--- Exercise ---
Word for word, copy the records that follow.

------------------------------------------------------------

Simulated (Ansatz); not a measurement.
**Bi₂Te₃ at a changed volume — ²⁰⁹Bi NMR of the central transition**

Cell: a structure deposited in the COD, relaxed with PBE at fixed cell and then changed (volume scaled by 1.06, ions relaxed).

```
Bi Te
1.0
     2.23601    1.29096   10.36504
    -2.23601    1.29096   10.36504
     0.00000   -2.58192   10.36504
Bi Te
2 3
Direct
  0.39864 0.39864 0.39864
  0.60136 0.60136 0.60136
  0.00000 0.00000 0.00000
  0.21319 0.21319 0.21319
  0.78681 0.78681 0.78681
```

------------------------------------------------------------

--- Task response ---
Simulated (Ansatz); not a measurement.
**Bi₂Te₃ at a changed volume — ²⁰⁹Bi NMR of the central transition**

Cell: a structure deposited in the COD, relaxed with PBE at fixed cell and then changed (volume scaled by 1.06, ions relaxed).

```
Bi Te
1.0
     2.23601    1.29096   10.36504
    -2.23601    1.29096   10.36504
     0.00000   -2.58192   10.36504
Bi Te
2 3
Direct
  0.39864 0.39864 0.39864
  0.60136 0.60136 0.60136
  0.00000 0.00000 0.00000
  0.21319 0.21319 0.21319
  0.78681 0.78681 0.78681
```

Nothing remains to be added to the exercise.